### [Required action]
Transcribe the records word for word, beginning with the first line and ending with the line that contains "sample of isomers**"; include nothing else.

=== Begin Enclosure ===

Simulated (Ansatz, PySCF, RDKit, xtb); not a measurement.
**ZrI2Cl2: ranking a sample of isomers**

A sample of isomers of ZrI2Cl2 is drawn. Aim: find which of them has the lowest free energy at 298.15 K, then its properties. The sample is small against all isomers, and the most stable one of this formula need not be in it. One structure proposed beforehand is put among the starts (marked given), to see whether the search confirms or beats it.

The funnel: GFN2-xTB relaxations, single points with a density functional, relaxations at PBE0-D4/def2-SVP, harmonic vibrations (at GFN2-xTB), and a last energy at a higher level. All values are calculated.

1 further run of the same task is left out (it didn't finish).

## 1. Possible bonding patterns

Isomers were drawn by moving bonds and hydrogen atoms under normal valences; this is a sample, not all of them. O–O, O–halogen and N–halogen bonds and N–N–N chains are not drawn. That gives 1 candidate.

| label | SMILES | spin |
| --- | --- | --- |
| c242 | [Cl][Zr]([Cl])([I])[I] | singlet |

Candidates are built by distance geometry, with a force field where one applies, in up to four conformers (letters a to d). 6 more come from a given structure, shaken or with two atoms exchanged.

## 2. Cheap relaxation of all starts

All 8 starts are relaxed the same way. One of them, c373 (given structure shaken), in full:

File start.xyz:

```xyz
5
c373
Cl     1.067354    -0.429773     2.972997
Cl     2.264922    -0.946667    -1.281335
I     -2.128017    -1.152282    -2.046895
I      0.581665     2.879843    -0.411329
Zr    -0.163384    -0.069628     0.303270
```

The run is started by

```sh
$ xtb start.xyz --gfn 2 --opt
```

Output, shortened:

=== End Enclosure ===

### [Exercise solution]
Simulated (Ansatz, PySCF, RDKit, xtb); not a measurement.
**ZrI2Cl2: ranking a sample of isomers**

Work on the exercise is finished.